- [Extracted records]
⟨

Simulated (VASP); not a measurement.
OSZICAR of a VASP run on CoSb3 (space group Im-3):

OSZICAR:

⟩

- [Action item] Repeat the material above exactly, beginning with its first line and ending with the line that holds "OSZICAR of a", and leave out everything else.

- [Exercise output]
Simulated (VASP); not a measurement.
OSZICAR of a VASP run on CoSb3 (space group Im-3):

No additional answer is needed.